..............................
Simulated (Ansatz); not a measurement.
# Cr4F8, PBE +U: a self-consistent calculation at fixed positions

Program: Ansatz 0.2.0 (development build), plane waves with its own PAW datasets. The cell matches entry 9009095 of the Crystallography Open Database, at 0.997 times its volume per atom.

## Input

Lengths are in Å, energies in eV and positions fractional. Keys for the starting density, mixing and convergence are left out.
..............................

Work order ▸ The material above needs to be copied out in full, exactly as given.

Answer box ▸
Simulated (Ansatz); not a measurement.
# Cr4F8, PBE +U: a self-consistent calculation at fixed positions

Program: Ansatz 0.2.0 (development build), plane waves with its own PAW datasets. The cell matches entry 9009095 of the Crystallography Open Database, at 0.997 times its volume per atom.

## Input

Lengths are in Å, energies in eV and positions fractional. Keys for the starting density, mixing and convergence are left out.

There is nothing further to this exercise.